*Required action*: Everything from the line containing "Cell vectors in" through the line containing "## Worked fit" in the listing below should be copied exactly, and nothing more.

==*==

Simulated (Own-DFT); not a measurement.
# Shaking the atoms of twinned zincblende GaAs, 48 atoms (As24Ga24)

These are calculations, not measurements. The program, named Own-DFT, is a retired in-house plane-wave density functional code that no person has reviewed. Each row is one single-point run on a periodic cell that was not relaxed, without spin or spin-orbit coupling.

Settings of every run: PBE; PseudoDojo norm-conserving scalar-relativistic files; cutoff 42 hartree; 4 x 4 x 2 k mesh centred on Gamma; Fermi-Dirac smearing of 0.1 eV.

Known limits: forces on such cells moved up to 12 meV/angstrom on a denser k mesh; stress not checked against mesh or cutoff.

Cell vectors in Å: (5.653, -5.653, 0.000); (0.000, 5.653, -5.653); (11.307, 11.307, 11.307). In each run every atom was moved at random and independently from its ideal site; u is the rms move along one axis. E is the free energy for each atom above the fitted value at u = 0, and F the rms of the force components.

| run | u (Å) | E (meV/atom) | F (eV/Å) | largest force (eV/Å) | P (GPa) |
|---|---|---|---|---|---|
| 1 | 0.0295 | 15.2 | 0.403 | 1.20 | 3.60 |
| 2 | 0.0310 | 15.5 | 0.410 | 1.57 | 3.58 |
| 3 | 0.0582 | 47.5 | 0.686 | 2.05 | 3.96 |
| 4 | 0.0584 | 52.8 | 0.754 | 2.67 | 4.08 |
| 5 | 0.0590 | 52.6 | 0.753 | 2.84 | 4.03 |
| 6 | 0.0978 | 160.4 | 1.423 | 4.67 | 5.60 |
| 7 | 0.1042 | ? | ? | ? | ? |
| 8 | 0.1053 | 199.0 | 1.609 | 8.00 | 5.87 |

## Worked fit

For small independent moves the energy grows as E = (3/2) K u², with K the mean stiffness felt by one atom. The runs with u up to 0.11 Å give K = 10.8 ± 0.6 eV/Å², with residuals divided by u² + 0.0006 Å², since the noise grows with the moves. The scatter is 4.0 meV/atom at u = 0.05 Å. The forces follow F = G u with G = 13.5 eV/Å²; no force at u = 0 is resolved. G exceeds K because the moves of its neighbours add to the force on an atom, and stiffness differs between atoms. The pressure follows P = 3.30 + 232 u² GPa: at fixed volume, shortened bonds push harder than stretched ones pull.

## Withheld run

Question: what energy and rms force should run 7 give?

==*==

*Exercise answer*:
Cell vectors in Å: (5.653, -5.653, 0.000); (0.000, 5.653, -5.653); (11.307, 11.307, 11.307). In each run every atom was moved at random and independently from its ideal site; u is the rms move along one axis. E is the free energy for each atom above the fitted value at u = 0, and F the rms of the force components.

| run | u (Å) | E (meV/atom) | F (eV/Å) | largest force (eV/Å) | P (GPa) |
|---|---|---|---|---|---|
| 1 | 0.0295 | 15.2 | 0.403 | 1.20 | 3.60 |
| 2 | 0.0310 | 15.5 | 0.410 | 1.57 | 3.58 |
| 3 | 0.0582 | 47.5 | 0.686 | 2.05 | 3.96 |
| 4 | 0.0584 | 52.8 | 0.754 | 2.67 | 4.08 |
| 5 | 0.0590 | 52.6 | 0.753 | 2.84 | 4.03 |
| 6 | 0.0978 | 160.4 | 1.423 | 4.67 | 5.60 |
| 7 | 0.1042 | ? | ? | ? | ? |
| 8 | 0.1053 | 199.0 | 1.609 | 8.00 | 5.87 |

## Worked fit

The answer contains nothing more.